# ASSIGNMENT
Write out exactly the lines from the start of the entries through the one that contains "### 1 The system as given", including both.

[[ SOURCE INFORMATION open ]]

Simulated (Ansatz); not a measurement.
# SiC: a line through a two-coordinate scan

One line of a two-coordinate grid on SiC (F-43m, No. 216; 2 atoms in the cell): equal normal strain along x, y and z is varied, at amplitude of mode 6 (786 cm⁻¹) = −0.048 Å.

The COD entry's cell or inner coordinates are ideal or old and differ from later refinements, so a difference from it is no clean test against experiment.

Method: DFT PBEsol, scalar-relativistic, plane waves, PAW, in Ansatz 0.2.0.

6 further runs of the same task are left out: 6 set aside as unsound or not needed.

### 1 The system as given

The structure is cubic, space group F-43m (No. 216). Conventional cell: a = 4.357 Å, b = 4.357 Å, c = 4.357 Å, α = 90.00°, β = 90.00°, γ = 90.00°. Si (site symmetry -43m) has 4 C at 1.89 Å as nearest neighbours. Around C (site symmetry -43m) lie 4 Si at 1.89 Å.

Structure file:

[[ SOURCE INFORMATION closed ]]

# TASK OUTPUT
Simulated (Ansatz); not a measurement.
# SiC: a line through a two-coordinate scan

One line of a two-coordinate grid on SiC (F-43m, No. 216; 2 atoms in the cell): equal normal strain along x, y and z is varied, at amplitude of mode 6 (786 cm⁻¹) = −0.048 Å.

The COD entry's cell or inner coordinates are ideal or old and differ from later refinements, so a difference from it is no clean test against experiment.

Method: DFT PBEsol, scalar-relativistic, plane waves, PAW, in Ansatz 0.2.0.

6 further runs of the same task are left out: 6 set aside as unsound or not needed.

### 1 The system as given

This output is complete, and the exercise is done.